__________________________________________________

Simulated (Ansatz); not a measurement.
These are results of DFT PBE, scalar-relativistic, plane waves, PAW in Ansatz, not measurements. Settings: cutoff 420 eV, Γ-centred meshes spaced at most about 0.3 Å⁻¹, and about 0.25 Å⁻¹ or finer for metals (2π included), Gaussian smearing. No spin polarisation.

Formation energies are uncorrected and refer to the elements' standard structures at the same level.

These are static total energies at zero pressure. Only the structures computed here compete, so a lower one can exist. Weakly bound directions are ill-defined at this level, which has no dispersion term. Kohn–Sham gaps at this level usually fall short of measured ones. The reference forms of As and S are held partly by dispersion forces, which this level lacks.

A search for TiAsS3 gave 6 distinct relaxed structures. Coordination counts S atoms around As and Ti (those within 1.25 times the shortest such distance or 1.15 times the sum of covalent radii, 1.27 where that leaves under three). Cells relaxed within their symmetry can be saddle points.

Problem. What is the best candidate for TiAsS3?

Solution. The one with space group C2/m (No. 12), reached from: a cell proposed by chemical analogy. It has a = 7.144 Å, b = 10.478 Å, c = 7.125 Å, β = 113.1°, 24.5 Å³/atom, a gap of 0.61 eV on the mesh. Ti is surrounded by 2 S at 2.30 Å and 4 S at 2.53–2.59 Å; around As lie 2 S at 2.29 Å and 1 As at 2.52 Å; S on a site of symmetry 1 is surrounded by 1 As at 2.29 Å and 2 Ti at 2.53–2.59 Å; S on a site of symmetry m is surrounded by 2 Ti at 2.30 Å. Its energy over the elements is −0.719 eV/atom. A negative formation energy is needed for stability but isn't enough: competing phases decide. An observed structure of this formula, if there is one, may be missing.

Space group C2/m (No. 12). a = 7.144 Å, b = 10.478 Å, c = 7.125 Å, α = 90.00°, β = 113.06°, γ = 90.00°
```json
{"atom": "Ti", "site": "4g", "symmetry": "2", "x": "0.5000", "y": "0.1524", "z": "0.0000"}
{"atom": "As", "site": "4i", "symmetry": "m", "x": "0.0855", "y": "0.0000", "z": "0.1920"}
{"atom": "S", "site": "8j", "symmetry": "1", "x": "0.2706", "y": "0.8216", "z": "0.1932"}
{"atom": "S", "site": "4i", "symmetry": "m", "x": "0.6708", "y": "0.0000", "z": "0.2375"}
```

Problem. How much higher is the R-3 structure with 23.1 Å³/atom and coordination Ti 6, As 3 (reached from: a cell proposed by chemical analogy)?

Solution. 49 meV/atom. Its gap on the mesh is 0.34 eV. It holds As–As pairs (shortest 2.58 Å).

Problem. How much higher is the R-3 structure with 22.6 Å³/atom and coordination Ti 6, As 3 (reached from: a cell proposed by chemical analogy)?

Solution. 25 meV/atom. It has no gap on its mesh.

__________________________________________________

The lines to copy run from the first line of the entries to the line containing "Formation energies are"; copy them exactly and output nothing else.

WRITTEN REPLY |
Simulated (Ansatz); not a measurement.
These are results of DFT PBE, scalar-relativistic, plane waves, PAW in Ansatz, not measurements. Settings: cutoff 420 eV, Γ-centred meshes spaced at most about 0.3 Å⁻¹, and about 0.25 Å⁻¹ or finer for metals (2π included), Gaussian smearing. No spin polarisation.

Formation energies are uncorrected and refer to the elements' standard structures at the same level.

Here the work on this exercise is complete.